Work instruction:
Beginning with the very first line, please reproduce the entries exactly through the line containing "Question: What final".

Information shown:
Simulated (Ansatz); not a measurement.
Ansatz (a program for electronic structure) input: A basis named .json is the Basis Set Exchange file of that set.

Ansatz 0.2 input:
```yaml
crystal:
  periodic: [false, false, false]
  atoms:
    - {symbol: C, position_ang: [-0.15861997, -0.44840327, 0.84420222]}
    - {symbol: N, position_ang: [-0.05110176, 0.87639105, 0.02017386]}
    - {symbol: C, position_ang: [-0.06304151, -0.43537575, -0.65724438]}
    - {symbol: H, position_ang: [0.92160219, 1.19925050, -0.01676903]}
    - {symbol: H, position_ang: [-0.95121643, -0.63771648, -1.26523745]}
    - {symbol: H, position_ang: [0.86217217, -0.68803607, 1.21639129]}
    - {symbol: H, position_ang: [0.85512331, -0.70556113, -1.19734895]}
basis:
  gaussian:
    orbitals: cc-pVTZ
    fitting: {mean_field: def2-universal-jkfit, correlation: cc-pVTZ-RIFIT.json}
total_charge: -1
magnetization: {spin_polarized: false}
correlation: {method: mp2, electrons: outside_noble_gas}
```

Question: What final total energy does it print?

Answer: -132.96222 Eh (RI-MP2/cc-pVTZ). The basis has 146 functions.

Solution:
Simulated (Ansatz); not a measurement.
Ansatz (a program for electronic structure) input: A basis named .json is the Basis Set Exchange file of that set.

Ansatz 0.2 input:
```yaml
crystal:
  periodic: [false, false, false]
  atoms:
    - {symbol: C, position_ang: [-0.15861997, -0.44840327, 0.84420222]}
    - {symbol: N, position_ang: [-0.05110176, 0.87639105, 0.02017386]}
    - {symbol: C, position_ang: [-0.06304151, -0.43537575, -0.65724438]}
    - {symbol: H, position_ang: [0.92160219, 1.19925050, -0.01676903]}
    - {symbol: H, position_ang: [-0.95121643, -0.63771648, -1.26523745]}
    - {symbol: H, position_ang: [0.86217217, -0.68803607, 1.21639129]}
    - {symbol: H, position_ang: [0.85512331, -0.70556113, -1.19734895]}
basis:
  gaussian:
    orbitals: cc-pVTZ
    fitting: {mean_field: def2-universal-jkfit, correlation: cc-pVTZ-RIFIT.json}
total_charge: -1
magnetization: {spin_polarized: false}
correlation: {method: mp2, electrons: outside_noble_gas}
```

Question: What final total energy does it print?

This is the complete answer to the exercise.